▸ **Work request**: Please print every record below exactly as it reads.

** Recorded data follows **

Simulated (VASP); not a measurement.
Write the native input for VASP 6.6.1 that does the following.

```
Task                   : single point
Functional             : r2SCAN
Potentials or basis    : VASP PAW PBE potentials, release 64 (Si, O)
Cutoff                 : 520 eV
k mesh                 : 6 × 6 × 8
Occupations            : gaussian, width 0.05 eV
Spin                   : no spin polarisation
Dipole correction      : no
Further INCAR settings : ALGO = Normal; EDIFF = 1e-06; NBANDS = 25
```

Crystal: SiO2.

** End of Recorded data **

▸ **Solution**:
Simulated (VASP); not a measurement.
Write the native input for VASP 6.6.1 that does the following.

```
Task                   : single point
Functional             : r2SCAN
Potentials or basis    : VASP PAW PBE potentials, release 64 (Si, O)
Cutoff                 : 520 eV
k mesh                 : 6 × 6 × 8
Occupations            : gaussian, width 0.05 eV
Spin                   : no spin polarisation
Dipole correction      : no
Further INCAR settings : ALGO = Normal; EDIFF = 1e-06; NBANDS = 25
```

Crystal: SiO2.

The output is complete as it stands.